Work instruction » Write each entry down again precisely, skipping nothing.

__________________________________________________

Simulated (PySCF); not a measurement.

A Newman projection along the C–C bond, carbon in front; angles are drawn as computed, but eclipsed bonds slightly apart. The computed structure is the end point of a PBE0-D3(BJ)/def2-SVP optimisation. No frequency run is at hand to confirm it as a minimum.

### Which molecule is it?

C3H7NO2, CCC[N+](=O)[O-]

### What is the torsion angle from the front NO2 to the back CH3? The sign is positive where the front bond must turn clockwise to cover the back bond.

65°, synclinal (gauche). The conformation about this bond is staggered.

__________________________________________________

Exercise solution »
Simulated (PySCF); not a measurement.

A Newman projection along the C–C bond, carbon in front; angles are drawn as computed, but eclipsed bonds slightly apart. The computed structure is the end point of a PBE0-D3(BJ)/def2-SVP optimisation. No frequency run is at hand to confirm it as a minimum.

### Which molecule is it?

C3H7NO2, CCC[N+](=O)[O-]

### What is the torsion angle from the front NO2 to the back CH3? The sign is positive where the front bond must turn clockwise to cover the back bond.

65°, synclinal (gauche). The conformation about this bond is staggered.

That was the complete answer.